- **WORK REQUEST**
Among the entries below, find the line with "### Step 6. Functional r2SCAN (continued)", then quote it and each following line up to and including the line with "The Im ε has", and nothing else.

---------- DATA SECTION

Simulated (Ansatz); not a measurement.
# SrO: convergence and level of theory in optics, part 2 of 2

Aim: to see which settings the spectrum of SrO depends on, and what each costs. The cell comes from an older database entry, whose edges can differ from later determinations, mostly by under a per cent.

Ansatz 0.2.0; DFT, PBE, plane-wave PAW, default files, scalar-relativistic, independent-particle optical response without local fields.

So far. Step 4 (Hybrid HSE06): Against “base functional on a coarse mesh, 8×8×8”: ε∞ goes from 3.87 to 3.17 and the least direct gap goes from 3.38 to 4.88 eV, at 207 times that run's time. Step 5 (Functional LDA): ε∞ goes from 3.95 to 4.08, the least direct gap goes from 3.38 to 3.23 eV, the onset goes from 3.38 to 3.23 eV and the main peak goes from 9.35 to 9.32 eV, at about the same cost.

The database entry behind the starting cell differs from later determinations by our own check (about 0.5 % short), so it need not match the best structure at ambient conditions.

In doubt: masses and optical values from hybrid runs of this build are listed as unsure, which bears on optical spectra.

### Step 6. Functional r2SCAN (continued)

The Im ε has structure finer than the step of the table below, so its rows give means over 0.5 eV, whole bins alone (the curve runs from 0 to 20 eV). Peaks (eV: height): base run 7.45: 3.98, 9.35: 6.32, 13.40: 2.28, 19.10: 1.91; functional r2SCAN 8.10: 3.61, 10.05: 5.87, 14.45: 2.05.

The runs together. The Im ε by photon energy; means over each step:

--------------------

- **TASK OUTPUT**
### Step 6. Functional r2SCAN (continued)

The Im ε has structure finer than the step of the table below, so its rows give means over 0.5 eV, whole bins alone (the curve runs from 0 to 20 eV). Peaks (eV: height): base run 7.45: 3.98, 9.35: 6.32, 13.40: 2.28, 19.10: 1.91; functional r2SCAN 8.10: 3.61, 10.05: 5.87, 14.45: 2.05.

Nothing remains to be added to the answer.